**Assigned task**:
Reproduce the records below exactly as they are written.

**Stored data**:
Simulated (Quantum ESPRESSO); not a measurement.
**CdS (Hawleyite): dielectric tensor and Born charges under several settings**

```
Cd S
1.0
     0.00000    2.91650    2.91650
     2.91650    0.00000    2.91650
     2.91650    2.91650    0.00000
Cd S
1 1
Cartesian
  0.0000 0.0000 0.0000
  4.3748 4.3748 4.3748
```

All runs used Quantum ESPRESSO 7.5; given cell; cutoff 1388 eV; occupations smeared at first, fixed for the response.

**Result**:
Simulated (Quantum ESPRESSO); not a measurement.
**CdS (Hawleyite): dielectric tensor and Born charges under several settings**

```
Cd S
1.0
     0.00000    2.91650    2.91650
     2.91650    0.00000    2.91650
     2.91650    2.91650    0.00000
Cd S
1 1
Cartesian
  0.0000 0.0000 0.0000
  4.3748 4.3748 4.3748
```

All runs used Quantum ESPRESSO 7.5; given cell; cutoff 1388 eV; occupations smeared at first, fixed for the response.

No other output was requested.